- Brief:
The response should consist of every line below, unchanged.

- Data provided:
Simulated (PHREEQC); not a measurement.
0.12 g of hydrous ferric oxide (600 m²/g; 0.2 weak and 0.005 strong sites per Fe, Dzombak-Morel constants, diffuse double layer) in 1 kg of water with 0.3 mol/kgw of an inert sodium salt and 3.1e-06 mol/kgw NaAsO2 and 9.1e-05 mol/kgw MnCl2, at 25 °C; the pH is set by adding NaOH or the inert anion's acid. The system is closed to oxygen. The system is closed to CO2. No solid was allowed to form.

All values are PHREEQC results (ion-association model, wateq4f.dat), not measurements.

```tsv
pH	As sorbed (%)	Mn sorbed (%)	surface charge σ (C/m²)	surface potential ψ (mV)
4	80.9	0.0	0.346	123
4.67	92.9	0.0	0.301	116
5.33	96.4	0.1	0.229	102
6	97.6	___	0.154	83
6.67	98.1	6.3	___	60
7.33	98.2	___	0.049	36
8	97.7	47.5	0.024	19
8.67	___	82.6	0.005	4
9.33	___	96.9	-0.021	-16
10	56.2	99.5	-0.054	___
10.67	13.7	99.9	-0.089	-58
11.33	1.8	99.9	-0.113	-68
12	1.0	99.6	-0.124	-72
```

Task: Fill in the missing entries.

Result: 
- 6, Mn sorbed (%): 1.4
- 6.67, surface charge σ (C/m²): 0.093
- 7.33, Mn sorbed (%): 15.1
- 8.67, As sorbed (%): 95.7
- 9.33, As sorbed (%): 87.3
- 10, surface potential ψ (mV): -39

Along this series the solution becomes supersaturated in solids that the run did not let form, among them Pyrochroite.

- Task response:
Simulated (PHREEQC); not a measurement.
0.12 g of hydrous ferric oxide (600 m²/g; 0.2 weak and 0.005 strong sites per Fe, Dzombak-Morel constants, diffuse double layer) in 1 kg of water with 0.3 mol/kgw of an inert sodium salt and 3.1e-06 mol/kgw NaAsO2 and 9.1e-05 mol/kgw MnCl2, at 25 °C; the pH is set by adding NaOH or the inert anion's acid. The system is closed to oxygen. The system is closed to CO2. No solid was allowed to form.

All values are PHREEQC results (ion-association model, wateq4f.dat), not measurements.

```tsv
pH	As sorbed (%)	Mn sorbed (%)	surface charge σ (C/m²)	surface potential ψ (mV)
4	80.9	0.0	0.346	123
4.67	92.9	0.0	0.301	116
5.33	96.4	0.1	0.229	102
6	97.6	___	0.154	83
6.67	98.1	6.3	___	60
7.33	98.2	___	0.049	36
8	97.7	47.5	0.024	19
8.67	___	82.6	0.005	4
9.33	___	96.9	-0.021	-16
10	56.2	99.5	-0.054	___
10.67	13.7	99.9	-0.089	-58
11.33	1.8	99.9	-0.113	-68
12	1.0	99.6	-0.124	-72
```

Task: Fill in the missing entries.

Result: 
- 6, Mn sorbed (%): 1.4
- 6.67, surface charge σ (C/m²): 0.093
- 7.33, Mn sorbed (%): 15.1
- 8.67, As sorbed (%): 95.7
- 9.33, As sorbed (%): 87.3
- 10, surface potential ψ (mV): -39

Along this series the solution becomes supersaturated in solids that the run did not let form, among them Pyrochroite.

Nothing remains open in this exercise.